- **GIVEN RECORDS**:
┄┄┄┄┄┄
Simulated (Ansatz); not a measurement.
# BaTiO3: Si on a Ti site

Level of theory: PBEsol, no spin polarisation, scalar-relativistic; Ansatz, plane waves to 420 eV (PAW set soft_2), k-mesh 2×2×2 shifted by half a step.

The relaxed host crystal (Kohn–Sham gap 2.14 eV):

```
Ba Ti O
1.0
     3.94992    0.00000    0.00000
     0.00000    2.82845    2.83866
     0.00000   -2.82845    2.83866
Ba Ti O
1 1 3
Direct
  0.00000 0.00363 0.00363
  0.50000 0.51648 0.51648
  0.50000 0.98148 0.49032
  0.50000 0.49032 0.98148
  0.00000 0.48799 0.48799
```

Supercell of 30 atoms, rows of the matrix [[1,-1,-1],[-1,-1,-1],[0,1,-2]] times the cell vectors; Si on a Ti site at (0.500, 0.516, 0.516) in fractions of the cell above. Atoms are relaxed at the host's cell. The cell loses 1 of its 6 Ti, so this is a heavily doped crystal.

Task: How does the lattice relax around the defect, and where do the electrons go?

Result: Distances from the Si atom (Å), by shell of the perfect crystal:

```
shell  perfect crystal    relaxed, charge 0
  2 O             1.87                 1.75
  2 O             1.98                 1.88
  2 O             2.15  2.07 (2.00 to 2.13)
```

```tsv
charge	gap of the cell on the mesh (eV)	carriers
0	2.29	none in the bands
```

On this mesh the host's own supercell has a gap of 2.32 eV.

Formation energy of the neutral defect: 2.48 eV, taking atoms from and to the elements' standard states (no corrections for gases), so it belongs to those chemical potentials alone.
┄┄┄┄┄┄

- **ASSIGNMENT**: I'd like the material repeated word for word, please.

- **ANSWER SECTION**:
Simulated (Ansatz); not a measurement.
# BaTiO3: Si on a Ti site

Level of theory: PBEsol, no spin polarisation, scalar-relativistic; Ansatz, plane waves to 420 eV (PAW set soft_2), k-mesh 2×2×2 shifted by half a step.

The relaxed host crystal (Kohn–Sham gap 2.14 eV):

```
Ba Ti O
1.0
     3.94992    0.00000    0.00000
     0.00000    2.82845    2.83866
     0.00000   -2.82845    2.83866
Ba Ti O
1 1 3
Direct
  0.00000 0.00363 0.00363
  0.50000 0.51648 0.51648
  0.50000 0.98148 0.49032
  0.50000 0.49032 0.98148
  0.00000 0.48799 0.48799
```

Supercell of 30 atoms, rows of the matrix [[1,-1,-1],[-1,-1,-1],[0,1,-2]] times the cell vectors; Si on a Ti site at (0.500, 0.516, 0.516) in fractions of the cell above. Atoms are relaxed at the host's cell. The cell loses 1 of its 6 Ti, so this is a heavily doped crystal.

Task: How does the lattice relax around the defect, and where do the electrons go?

Result: Distances from the Si atom (Å), by shell of the perfect crystal:

```
shell  perfect crystal    relaxed, charge 0
  2 O             1.87                 1.75
  2 O             1.98                 1.88
  2 O             2.15  2.07 (2.00 to 2.13)
```

```tsv
charge	gap of the cell on the mesh (eV)	carriers
0	2.29	none in the bands
```

On this mesh the host's own supercell has a gap of 2.32 eV.

Formation energy of the neutral defect: 2.48 eV, taking atoms from and to the elements' standard states (no corrections for gases), so it belongs to those chemical potentials alone.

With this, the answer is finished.